▸ **ASSIGNMENT**: Lines after the one containing "Task: Find the fault." are to be omitted; print exactly each line from the start of the records up to and including it.

[RAW DATA Boundary: Start]

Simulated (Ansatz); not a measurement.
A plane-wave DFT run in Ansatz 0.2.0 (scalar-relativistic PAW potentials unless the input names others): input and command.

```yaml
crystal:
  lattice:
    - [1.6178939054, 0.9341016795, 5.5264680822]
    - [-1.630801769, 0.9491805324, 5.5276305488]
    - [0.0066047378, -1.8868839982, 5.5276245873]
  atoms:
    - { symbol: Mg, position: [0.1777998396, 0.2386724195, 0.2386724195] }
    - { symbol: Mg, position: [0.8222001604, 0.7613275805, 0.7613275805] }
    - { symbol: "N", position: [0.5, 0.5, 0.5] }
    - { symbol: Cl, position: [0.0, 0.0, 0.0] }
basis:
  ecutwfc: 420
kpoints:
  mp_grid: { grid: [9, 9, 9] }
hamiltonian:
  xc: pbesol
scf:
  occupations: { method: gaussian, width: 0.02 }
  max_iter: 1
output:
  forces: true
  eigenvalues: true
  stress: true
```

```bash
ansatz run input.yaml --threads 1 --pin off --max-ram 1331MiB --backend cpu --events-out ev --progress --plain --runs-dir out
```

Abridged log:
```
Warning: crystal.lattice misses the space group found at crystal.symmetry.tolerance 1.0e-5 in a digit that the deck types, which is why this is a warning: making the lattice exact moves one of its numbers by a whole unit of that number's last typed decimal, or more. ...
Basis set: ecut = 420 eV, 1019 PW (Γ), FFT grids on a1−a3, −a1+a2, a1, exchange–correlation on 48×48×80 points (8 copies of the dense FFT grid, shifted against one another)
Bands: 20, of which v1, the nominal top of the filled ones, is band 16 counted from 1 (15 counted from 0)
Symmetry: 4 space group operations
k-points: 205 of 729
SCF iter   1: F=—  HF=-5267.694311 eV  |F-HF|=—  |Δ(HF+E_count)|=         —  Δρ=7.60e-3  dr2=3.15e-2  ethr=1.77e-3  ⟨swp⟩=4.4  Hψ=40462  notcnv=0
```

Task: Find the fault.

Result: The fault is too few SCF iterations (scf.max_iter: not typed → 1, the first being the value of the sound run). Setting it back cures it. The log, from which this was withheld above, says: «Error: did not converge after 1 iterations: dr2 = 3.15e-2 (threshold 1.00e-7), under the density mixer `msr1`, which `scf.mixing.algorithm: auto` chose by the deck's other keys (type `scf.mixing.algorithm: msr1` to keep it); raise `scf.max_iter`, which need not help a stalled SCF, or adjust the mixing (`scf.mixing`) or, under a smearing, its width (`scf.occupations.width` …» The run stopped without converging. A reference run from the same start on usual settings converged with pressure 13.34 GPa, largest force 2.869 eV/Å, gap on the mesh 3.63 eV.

[RAW DATA Boundary: End]

▸ **EXERCISE OUTPUT**:
Simulated (Ansatz); not a measurement.
A plane-wave DFT run in Ansatz 0.2.0 (scalar-relativistic PAW potentials unless the input names others): input and command.

```yaml
crystal:
  lattice:
    - [1.6178939054, 0.9341016795, 5.5264680822]
    - [-1.630801769, 0.9491805324, 5.5276305488]
    - [0.0066047378, -1.8868839982, 5.5276245873]
  atoms:
    - { symbol: Mg, position: [0.1777998396, 0.2386724195, 0.2386724195] }
    - { symbol: Mg, position: [0.8222001604, 0.7613275805, 0.7613275805] }
    - { symbol: "N", position: [0.5, 0.5, 0.5] }
    - { symbol: Cl, position: [0.0, 0.0, 0.0] }
basis:
  ecutwfc: 420
kpoints:
  mp_grid: { grid: [9, 9, 9] }
hamiltonian:
  xc: pbesol
scf:
  occupations: { method: gaussian, width: 0.02 }
  max_iter: 1
output:
  forces: true
  eigenvalues: true
  stress: true
```

```bash
ansatz run input.yaml --threads 1 --pin off --max-ram 1331MiB --backend cpu --events-out ev --progress --plain --runs-dir out
```

Abridged log:
```
Warning: crystal.lattice misses the space group found at crystal.symmetry.tolerance 1.0e-5 in a digit that the deck types, which is why this is a warning: making the lattice exact moves one of its numbers by a whole unit of that number's last typed decimal, or more. ...
Basis set: ecut = 420 eV, 1019 PW (Γ), FFT grids on a1−a3, −a1+a2, a1, exchange–correlation on 48×48×80 points (8 copies of the dense FFT grid, shifted against one another)
Bands: 20, of which v1, the nominal top of the filled ones, is band 16 counted from 1 (15 counted from 0)
Symmetry: 4 space group operations
k-points: 205 of 729
SCF iter   1: F=—  HF=-5267.694311 eV  |F-HF|=—  |Δ(HF+E_count)|=         —  Δρ=7.60e-3  dr2=3.15e-2  ethr=1.77e-3  ⟨swp⟩=4.4  Hψ=40462  notcnv=0
```

Task: Find the fault.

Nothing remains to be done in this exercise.